RECORDED DATA
==============================

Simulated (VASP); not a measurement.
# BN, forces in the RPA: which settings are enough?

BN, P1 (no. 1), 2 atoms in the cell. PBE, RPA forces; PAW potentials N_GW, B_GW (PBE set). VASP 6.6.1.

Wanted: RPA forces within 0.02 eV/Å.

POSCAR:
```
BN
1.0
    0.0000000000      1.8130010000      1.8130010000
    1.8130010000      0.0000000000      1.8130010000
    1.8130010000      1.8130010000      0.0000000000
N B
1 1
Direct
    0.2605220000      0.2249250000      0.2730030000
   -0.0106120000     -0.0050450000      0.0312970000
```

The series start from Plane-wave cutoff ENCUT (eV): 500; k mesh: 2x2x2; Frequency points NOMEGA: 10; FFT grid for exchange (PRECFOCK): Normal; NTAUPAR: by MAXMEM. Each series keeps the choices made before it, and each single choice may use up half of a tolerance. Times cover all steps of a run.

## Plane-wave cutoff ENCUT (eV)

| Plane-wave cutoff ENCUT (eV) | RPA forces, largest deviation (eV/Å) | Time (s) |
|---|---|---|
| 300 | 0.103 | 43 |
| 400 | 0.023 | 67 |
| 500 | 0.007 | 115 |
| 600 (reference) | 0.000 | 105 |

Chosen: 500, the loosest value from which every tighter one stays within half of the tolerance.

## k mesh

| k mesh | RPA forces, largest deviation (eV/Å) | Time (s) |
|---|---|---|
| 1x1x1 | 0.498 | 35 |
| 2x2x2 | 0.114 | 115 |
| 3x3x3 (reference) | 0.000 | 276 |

==============================

Line by line, transcribe the material above exactly.

ANSWER SECTION
Simulated (VASP); not a measurement.
# BN, forces in the RPA: which settings are enough?

BN, P1 (no. 1), 2 atoms in the cell. PBE, RPA forces; PAW potentials N_GW, B_GW (PBE set). VASP 6.6.1.

Wanted: RPA forces within 0.02 eV/Å.

POSCAR:
```
BN
1.0
    0.0000000000      1.8130010000      1.8130010000
    1.8130010000      0.0000000000      1.8130010000
    1.8130010000      1.8130010000      0.0000000000
N B
1 1
Direct
    0.2605220000      0.2249250000      0.2730030000
   -0.0106120000     -0.0050450000      0.0312970000
```

The series start from Plane-wave cutoff ENCUT (eV): 500; k mesh: 2x2x2; Frequency points NOMEGA: 10; FFT grid for exchange (PRECFOCK): Normal; NTAUPAR: by MAXMEM. Each series keeps the choices made before it, and each single choice may use up half of a tolerance. Times cover all steps of a run.

## Plane-wave cutoff ENCUT (eV)

| Plane-wave cutoff ENCUT (eV) | RPA forces, largest deviation (eV/Å) | Time (s) |
|---|---|---|
| 300 | 0.103 | 43 |
| 400 | 0.023 | 67 |
| 500 | 0.007 | 115 |
| 600 (reference) | 0.000 | 105 |

Chosen: 500, the loosest value from which every tighter one stays within half of the tolerance.

## k mesh

| k mesh | RPA forces, largest deviation (eV/Å) | Time (s) |
|---|---|---|
| 1x1x1 | 0.498 | 35 |
| 2x2x2 | 0.114 | 115 |
| 3x3x3 (reference) | 0.000 | 276 |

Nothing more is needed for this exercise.